_SUPPLIED ENTRIES_
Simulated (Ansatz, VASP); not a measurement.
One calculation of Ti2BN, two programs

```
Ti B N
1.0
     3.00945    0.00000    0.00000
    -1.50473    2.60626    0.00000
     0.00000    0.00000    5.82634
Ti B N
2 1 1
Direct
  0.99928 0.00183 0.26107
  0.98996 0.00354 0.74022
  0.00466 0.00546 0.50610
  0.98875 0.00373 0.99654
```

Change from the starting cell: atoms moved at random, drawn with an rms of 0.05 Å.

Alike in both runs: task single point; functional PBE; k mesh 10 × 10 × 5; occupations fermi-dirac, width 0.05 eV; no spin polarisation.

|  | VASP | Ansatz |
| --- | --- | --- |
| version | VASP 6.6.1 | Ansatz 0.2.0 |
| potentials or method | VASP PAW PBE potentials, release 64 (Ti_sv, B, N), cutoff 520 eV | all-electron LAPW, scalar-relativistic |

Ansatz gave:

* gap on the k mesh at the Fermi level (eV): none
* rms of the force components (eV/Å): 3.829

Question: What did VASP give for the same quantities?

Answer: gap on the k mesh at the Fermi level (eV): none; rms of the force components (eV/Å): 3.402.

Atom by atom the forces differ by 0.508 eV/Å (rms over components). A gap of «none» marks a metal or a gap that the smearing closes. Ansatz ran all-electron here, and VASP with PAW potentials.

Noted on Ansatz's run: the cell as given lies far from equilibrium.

_WORK ITEM_
Transcribe the entries above word for word, from the first line through the line containing "Change from the", and nothing else.

_ANSWER SPACE_
Simulated (Ansatz, VASP); not a measurement.
One calculation of Ti2BN, two programs

```
Ti B N
1.0
     3.00945    0.00000    0.00000
    -1.50473    2.60626    0.00000
     0.00000    0.00000    5.82634
Ti B N
2 1 1
Direct
  0.99928 0.00183 0.26107
  0.98996 0.00354 0.74022
  0.00466 0.00546 0.50610
  0.98875 0.00373 0.99654
```

Change from the starting cell: atoms moved at random, drawn with an rms of 0.05 Å.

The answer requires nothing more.